*** Opening of Records provided ***

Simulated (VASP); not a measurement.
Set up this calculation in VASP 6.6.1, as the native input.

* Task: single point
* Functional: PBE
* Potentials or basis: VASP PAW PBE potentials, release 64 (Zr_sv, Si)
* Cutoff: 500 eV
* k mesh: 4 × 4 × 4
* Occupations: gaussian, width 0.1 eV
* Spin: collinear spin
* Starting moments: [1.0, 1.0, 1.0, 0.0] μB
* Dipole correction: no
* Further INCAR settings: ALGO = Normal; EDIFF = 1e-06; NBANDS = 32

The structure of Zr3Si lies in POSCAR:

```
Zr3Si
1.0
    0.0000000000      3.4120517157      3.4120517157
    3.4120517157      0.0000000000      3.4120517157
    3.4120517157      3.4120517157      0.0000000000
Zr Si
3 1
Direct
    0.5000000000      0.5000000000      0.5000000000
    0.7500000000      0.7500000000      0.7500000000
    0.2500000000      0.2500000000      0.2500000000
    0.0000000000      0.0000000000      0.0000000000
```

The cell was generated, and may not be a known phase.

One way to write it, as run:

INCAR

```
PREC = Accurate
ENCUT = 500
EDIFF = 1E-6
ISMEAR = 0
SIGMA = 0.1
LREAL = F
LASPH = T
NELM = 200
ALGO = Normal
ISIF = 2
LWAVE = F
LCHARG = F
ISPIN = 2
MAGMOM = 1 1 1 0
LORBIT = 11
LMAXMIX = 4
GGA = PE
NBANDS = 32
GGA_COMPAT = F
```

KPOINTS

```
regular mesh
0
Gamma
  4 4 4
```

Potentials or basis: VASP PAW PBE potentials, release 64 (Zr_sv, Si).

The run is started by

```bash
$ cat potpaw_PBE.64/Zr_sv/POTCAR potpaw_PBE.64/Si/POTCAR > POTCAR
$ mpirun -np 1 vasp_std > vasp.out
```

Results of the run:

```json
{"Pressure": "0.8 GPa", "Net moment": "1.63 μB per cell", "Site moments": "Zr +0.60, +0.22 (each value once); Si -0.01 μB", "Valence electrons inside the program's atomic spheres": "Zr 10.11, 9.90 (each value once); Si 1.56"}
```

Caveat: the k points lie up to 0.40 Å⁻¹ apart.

*** Close of Records provided ***

* **Required action**: There is a run of lines above from the one with "Task: single point" to the one with "1.0, 0.0] μB"; print exactly that run, both ends included, and nothing else.

* **Answer area**:
* Task: single point
* Functional: PBE
* Potentials or basis: VASP PAW PBE potentials, release 64 (Zr_sv, Si)
* Cutoff: 500 eV
* k mesh: 4 × 4 × 4
* Occupations: gaussian, width 0.1 eV
* Spin: collinear spin
* Starting moments: [1.0, 1.0, 1.0, 0.0] μB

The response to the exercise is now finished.